The response must contain the complete data, printed exactly.

#####
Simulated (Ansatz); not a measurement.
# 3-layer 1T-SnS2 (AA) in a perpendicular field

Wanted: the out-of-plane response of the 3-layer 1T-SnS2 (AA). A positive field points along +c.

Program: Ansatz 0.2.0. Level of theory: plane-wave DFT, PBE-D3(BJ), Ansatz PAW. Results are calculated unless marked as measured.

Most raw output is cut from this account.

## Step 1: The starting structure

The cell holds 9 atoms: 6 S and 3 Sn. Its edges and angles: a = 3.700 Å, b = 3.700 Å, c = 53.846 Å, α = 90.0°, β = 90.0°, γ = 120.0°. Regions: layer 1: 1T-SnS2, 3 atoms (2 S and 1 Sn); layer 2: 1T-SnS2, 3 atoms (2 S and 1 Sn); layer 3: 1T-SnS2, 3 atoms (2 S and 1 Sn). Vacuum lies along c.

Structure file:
#####

§ Problem solution
Simulated (Ansatz); not a measurement.
# 3-layer 1T-SnS2 (AA) in a perpendicular field

Wanted: the out-of-plane response of the 3-layer 1T-SnS2 (AA). A positive field points along +c.

Program: Ansatz 0.2.0. Level of theory: plane-wave DFT, PBE-D3(BJ), Ansatz PAW. Results are calculated unless marked as measured.

Most raw output is cut from this account.

## Step 1: The starting structure

The cell holds 9 atoms: 6 S and 3 Sn. Its edges and angles: a = 3.700 Å, b = 3.700 Å, c = 53.846 Å, α = 90.0°, β = 90.0°, γ = 120.0°. Regions: layer 1: 1T-SnS2, 3 atoms (2 S and 1 Sn); layer 2: 1T-SnS2, 3 atoms (2 S and 1 Sn); layer 3: 1T-SnS2, 3 atoms (2 S and 1 Sn). Vacuum lies along c.

Structure file:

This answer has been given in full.